Two lines in the listing below mark the span: one contains "14 | 6.53 |" and one contains "3.22 | -10.1 |". Reproduce both of them and everything between, exactly.

- - -

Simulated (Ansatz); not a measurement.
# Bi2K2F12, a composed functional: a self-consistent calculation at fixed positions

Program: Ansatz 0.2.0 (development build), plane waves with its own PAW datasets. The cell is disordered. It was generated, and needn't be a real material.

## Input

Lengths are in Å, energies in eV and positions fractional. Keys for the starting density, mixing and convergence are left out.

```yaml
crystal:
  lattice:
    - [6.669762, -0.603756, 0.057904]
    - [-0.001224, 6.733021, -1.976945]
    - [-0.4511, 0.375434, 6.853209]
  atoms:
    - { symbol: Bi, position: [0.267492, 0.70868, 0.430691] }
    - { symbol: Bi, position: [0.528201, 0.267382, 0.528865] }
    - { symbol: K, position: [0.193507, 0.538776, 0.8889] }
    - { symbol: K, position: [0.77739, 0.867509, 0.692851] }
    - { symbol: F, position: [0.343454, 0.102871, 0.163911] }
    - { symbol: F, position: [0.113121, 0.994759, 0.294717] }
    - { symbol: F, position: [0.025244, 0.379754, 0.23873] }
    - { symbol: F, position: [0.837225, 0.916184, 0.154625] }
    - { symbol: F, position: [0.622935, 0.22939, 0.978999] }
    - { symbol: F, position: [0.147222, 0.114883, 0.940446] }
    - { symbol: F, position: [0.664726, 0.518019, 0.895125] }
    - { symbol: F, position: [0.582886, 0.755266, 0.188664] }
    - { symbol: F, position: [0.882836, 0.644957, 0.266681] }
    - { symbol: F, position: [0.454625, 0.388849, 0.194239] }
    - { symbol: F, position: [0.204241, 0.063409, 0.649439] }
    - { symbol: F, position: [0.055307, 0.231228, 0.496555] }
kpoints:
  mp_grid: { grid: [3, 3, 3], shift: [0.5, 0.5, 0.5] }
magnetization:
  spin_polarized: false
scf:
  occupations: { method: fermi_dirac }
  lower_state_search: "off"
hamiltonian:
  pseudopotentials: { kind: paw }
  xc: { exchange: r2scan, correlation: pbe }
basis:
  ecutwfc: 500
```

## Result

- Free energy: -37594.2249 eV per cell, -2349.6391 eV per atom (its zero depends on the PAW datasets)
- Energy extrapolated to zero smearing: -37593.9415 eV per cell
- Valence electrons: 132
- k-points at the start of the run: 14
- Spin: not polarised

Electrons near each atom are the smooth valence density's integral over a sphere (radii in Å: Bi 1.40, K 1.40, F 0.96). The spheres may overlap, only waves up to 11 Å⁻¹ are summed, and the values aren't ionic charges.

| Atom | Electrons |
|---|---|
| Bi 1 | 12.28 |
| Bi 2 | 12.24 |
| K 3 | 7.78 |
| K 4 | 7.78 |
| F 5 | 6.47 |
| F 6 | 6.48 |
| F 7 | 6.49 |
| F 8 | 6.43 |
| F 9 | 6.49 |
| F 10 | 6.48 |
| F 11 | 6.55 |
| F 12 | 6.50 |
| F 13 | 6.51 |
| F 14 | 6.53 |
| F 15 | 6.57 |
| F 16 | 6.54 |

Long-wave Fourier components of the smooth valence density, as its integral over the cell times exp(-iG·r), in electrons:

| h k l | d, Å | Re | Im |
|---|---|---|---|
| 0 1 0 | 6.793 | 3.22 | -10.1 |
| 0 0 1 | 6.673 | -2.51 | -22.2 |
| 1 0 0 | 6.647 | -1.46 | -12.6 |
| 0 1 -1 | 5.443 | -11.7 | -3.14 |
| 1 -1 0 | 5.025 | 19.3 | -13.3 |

- - -

Answer area >>
| F 14 | 6.53 |
| F 15 | 6.57 |
| F 16 | 6.54 |

Long-wave Fourier components of the smooth valence density, as its integral over the cell times exp(-iG·r), in electrons:

| h k l | d, Å | Re | Im |
|---|---|---|---|
| 0 1 0 | 6.793 | 3.22 | -10.1 |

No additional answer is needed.